---+---

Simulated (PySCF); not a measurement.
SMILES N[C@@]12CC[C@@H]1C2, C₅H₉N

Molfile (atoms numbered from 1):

---+---

Every record should be given again without alteration.

Simulated (PySCF); not a measurement.
SMILES N[C@@]12CC[C@@H]1C2, C₅H₉N

Molfile (atoms numbered from 1):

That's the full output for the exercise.